_Source material_
::::

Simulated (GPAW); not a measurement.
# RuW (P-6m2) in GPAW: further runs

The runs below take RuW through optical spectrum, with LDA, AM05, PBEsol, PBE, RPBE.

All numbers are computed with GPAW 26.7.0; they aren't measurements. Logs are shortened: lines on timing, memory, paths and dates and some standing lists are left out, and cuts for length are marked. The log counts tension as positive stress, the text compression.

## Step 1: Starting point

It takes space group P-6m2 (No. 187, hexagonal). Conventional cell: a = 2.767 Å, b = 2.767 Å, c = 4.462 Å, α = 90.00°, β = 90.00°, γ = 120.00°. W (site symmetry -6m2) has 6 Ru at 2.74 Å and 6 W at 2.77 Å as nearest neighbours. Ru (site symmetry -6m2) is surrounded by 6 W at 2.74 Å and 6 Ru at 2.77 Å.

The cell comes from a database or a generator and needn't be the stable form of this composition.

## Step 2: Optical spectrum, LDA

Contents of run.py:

::::

_Work order_
Could you give the records again, exactly as they appear?

_Reply_
Simulated (GPAW); not a measurement.
# RuW (P-6m2) in GPAW: further runs

The runs below take RuW through optical spectrum, with LDA, AM05, PBEsol, PBE, RPBE.

All numbers are computed with GPAW 26.7.0; they aren't measurements. Logs are shortened: lines on timing, memory, paths and dates and some standing lists are left out, and cuts for length are marked. The log counts tension as positive stress, the text compression.

## Step 1: Starting point

It takes space group P-6m2 (No. 187, hexagonal). Conventional cell: a = 2.767 Å, b = 2.767 Å, c = 4.462 Å, α = 90.00°, β = 90.00°, γ = 120.00°. W (site symmetry -6m2) has 6 Ru at 2.74 Å and 6 W at 2.77 Å as nearest neighbours. Ru (site symmetry -6m2) is surrounded by 6 W at 2.74 Å and 6 Ru at 2.77 Å.

The cell comes from a database or a generator and needn't be the stable form of this composition.

## Step 2: Optical spectrum, LDA

Contents of run.py:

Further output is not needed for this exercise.